### [Action item]
Write the entries out exactly, with the final line being the one containing "10 | 5.95 |".

>>>>>

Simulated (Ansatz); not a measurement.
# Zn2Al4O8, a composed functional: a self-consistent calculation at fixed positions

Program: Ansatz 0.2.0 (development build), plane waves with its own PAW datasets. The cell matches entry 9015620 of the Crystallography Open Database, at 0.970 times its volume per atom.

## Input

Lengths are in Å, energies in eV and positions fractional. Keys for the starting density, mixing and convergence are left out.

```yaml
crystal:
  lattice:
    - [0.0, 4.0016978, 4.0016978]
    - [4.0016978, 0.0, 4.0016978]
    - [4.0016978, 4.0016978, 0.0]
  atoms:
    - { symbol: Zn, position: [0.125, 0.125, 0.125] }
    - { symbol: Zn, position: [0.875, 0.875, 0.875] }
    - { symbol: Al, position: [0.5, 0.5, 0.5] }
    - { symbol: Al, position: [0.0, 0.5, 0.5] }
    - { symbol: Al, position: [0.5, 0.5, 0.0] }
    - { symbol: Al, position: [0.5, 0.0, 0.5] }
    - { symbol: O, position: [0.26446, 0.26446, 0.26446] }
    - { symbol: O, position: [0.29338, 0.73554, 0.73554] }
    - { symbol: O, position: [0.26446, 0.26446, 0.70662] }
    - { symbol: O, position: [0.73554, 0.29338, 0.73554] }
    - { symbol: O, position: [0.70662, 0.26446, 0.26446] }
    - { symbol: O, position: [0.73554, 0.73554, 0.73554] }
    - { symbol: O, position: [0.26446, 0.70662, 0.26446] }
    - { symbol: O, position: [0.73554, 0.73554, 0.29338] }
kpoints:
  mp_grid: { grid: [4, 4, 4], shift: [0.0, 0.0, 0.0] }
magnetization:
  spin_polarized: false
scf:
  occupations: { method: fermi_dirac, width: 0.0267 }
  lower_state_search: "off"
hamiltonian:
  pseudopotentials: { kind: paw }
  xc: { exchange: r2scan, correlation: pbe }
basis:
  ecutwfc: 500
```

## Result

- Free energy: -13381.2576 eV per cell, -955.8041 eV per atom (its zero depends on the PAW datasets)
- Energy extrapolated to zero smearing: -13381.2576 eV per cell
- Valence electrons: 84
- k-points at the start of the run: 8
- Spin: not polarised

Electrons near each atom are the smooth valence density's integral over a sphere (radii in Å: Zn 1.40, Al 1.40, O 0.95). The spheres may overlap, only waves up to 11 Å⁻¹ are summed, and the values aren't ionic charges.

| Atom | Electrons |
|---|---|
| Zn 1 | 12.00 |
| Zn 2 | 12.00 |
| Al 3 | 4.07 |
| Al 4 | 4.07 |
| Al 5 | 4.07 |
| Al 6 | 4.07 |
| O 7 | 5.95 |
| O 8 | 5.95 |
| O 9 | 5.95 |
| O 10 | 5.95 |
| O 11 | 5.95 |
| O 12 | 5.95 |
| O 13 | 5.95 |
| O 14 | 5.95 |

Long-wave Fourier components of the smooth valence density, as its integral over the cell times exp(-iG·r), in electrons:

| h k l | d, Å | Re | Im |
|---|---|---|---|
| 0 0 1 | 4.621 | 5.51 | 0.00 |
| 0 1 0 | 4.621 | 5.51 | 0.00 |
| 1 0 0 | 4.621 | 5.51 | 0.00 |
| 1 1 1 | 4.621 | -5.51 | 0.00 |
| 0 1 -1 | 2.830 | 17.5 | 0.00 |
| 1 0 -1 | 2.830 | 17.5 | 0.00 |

<<<<<

### [Answer space]
Simulated (Ansatz); not a measurement.
# Zn2Al4O8, a composed functional: a self-consistent calculation at fixed positions

Program: Ansatz 0.2.0 (development build), plane waves with its own PAW datasets. The cell matches entry 9015620 of the Crystallography Open Database, at 0.970 times its volume per atom.

## Input

Lengths are in Å, energies in eV and positions fractional. Keys for the starting density, mixing and convergence are left out.

```yaml
crystal:
  lattice:
    - [0.0, 4.0016978, 4.0016978]
    - [4.0016978, 0.0, 4.0016978]
    - [4.0016978, 4.0016978, 0.0]
  atoms:
    - { symbol: Zn, position: [0.125, 0.125, 0.125] }
    - { symbol: Zn, position: [0.875, 0.875, 0.875] }
    - { symbol: Al, position: [0.5, 0.5, 0.5] }
    - { symbol: Al, position: [0.0, 0.5, 0.5] }
    - { symbol: Al, position: [0.5, 0.5, 0.0] }
    - { symbol: Al, position: [0.5, 0.0, 0.5] }
    - { symbol: O, position: [0.26446, 0.26446, 0.26446] }
    - { symbol: O, position: [0.29338, 0.73554, 0.73554] }
    - { symbol: O, position: [0.26446, 0.26446, 0.70662] }
    - { symbol: O, position: [0.73554, 0.29338, 0.73554] }
    - { symbol: O, position: [0.70662, 0.26446, 0.26446] }
    - { symbol: O, position: [0.73554, 0.73554, 0.73554] }
    - { symbol: O, position: [0.26446, 0.70662, 0.26446] }
    - { symbol: O, position: [0.73554, 0.73554, 0.29338] }
kpoints:
  mp_grid: { grid: [4, 4, 4], shift: [0.0, 0.0, 0.0] }
magnetization:
  spin_polarized: false
scf:
  occupations: { method: fermi_dirac, width: 0.0267 }
  lower_state_search: "off"
hamiltonian:
  pseudopotentials: { kind: paw }
  xc: { exchange: r2scan, correlation: pbe }
basis:
  ecutwfc: 500
```

## Result

- Free energy: -13381.2576 eV per cell, -955.8041 eV per atom (its zero depends on the PAW datasets)
- Energy extrapolated to zero smearing: -13381.2576 eV per cell
- Valence electrons: 84
- k-points at the start of the run: 8
- Spin: not polarised

Electrons near each atom are the smooth valence density's integral over a sphere (radii in Å: Zn 1.40, Al 1.40, O 0.95). The spheres may overlap, only waves up to 11 Å⁻¹ are summed, and the values aren't ionic charges.

| Atom | Electrons |
|---|---|
| Zn 1 | 12.00 |
| Zn 2 | 12.00 |
| Al 3 | 4.07 |
| Al 4 | 4.07 |
| Al 5 | 4.07 |
| Al 6 | 4.07 |
| O 7 | 5.95 |
| O 8 | 5.95 |
| O 9 | 5.95 |
| O 10 | 5.95 |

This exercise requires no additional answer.